== EXTRACTED RECORDS ==
◆ ◆ ◆ ◆ ◆

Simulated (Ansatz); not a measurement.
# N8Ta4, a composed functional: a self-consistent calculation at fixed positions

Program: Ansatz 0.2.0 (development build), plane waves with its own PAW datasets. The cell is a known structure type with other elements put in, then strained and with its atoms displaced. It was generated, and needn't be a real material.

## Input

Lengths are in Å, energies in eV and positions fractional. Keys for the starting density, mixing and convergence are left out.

◆ ◆ ◆ ◆ ◆

== BRIEF ==
Reproduce each line of the material above precisely.

== ANSWER SPACE ==
Simulated (Ansatz); not a measurement.
# N8Ta4, a composed functional: a self-consistent calculation at fixed positions

Program: Ansatz 0.2.0 (development build), plane waves with its own PAW datasets. The cell is a known structure type with other elements put in, then strained and with its atoms displaced. It was generated, and needn't be a real material.

## Input

Lengths are in Å, energies in eV and positions fractional. Keys for the starting density, mixing and convergence are left out.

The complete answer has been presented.